■ **Information**:
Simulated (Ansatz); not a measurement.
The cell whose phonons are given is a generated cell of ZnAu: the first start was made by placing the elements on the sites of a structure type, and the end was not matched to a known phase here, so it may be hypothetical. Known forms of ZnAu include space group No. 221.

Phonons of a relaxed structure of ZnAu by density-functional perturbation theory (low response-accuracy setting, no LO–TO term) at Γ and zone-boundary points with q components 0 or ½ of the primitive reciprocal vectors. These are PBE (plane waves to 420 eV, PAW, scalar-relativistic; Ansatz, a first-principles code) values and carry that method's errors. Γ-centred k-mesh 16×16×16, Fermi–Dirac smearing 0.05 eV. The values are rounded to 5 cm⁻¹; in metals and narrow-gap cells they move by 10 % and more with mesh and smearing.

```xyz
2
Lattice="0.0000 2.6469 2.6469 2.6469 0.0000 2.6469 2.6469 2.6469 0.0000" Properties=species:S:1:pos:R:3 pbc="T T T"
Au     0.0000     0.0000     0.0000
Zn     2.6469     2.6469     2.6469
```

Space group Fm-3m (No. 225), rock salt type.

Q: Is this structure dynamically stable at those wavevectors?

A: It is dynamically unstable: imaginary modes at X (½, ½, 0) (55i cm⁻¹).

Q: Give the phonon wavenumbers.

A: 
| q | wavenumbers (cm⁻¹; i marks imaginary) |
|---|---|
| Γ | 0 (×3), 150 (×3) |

■ **Work order**:
Exactly as they stand, please print the lines from the first line of the records above down to the line that includes "The cell whose", both of those included and no others.

■ **Your response**:
Simulated (Ansatz); not a measurement.
The cell whose phonons are given is a generated cell of ZnAu: the first start was made by placing the elements on the sites of a structure type, and the end was not matched to a known phase here, so it may be hypothetical. Known forms of ZnAu include space group No. 221.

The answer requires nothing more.